RECORDED DATA =
== == ==

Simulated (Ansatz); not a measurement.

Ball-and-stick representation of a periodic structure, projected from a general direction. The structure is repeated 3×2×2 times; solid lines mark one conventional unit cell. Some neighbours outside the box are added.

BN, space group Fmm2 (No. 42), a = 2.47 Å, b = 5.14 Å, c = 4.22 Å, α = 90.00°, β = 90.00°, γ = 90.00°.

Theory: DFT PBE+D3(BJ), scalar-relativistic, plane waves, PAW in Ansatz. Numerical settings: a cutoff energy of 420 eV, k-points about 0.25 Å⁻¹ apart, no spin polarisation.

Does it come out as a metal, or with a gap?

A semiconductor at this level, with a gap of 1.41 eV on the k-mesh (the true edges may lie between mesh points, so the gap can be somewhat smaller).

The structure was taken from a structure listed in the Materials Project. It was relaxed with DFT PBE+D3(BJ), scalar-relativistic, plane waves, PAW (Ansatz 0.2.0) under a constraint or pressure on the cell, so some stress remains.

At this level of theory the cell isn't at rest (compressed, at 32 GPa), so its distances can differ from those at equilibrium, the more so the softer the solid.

== == ==

ACTIVITY = Nothing but the lines from the start of the data above through the line with "Does it come out as a metal, or with a gap?" should appear in your answer, copied exactly.

RESPONSE BOX =
Simulated (Ansatz); not a measurement.

Ball-and-stick representation of a periodic structure, projected from a general direction. The structure is repeated 3×2×2 times; solid lines mark one conventional unit cell. Some neighbours outside the box are added.

BN, space group Fmm2 (No. 42), a = 2.47 Å, b = 5.14 Å, c = 4.22 Å, α = 90.00°, β = 90.00°, γ = 90.00°.

Theory: DFT PBE+D3(BJ), scalar-relativistic, plane waves, PAW in Ansatz. Numerical settings: a cutoff energy of 420 eV, k-points about 0.25 Å⁻¹ apart, no spin polarisation.

Does it come out as a metal, or with a gap?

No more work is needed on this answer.